Dataset content
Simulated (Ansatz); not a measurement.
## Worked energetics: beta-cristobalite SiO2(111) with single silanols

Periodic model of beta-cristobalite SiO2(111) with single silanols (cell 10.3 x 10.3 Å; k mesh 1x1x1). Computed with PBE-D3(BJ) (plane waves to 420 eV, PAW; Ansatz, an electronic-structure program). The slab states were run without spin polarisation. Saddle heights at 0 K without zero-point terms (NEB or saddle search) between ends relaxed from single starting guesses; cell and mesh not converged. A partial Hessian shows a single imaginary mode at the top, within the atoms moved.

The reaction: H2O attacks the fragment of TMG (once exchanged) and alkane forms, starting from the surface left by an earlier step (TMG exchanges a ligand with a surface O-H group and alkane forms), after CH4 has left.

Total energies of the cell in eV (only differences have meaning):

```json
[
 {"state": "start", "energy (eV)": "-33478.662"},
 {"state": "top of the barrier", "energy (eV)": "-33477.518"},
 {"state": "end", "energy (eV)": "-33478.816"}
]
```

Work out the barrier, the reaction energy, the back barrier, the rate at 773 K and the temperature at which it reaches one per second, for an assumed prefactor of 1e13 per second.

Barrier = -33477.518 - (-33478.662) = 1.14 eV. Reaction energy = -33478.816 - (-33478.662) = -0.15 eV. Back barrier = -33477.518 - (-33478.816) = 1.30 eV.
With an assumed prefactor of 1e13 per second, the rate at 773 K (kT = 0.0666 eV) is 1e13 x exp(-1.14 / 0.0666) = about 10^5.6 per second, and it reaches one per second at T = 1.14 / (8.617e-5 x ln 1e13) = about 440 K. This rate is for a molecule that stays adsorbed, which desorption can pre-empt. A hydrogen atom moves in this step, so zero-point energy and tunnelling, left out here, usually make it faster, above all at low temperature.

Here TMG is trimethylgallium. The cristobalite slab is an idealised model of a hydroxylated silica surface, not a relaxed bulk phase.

Work item
From the line that has "Work out the" through the line that has "With an assumed", copy every line exactly as it appears above, and leave out all others.

Answer space
Work out the barrier, the reaction energy, the back barrier, the rate at 773 K and the temperature at which it reaches one per second, for an assumed prefactor of 1e13 per second.

Barrier = -33477.518 - (-33478.662) = 1.14 eV. Reaction energy = -33478.816 - (-33478.662) = -0.15 eV. Back barrier = -33477.518 - (-33478.816) = 1.30 eV.
With an assumed prefactor of 1e13 per second, the rate at 773 K (kT = 0.0666 eV) is 1e13 x exp(-1.14 / 0.0666) = about 10^5.6 per second, and it reaches one per second at T = 1.14 / (8.617e-5 x ln 1e13) = about 440 K. This rate is for a molecule that stays adsorbed, which desorption can pre-empt. A hydrogen atom moves in this step, so zero-point energy and tunnelling, left out here, usually make it faster, above all at low temperature.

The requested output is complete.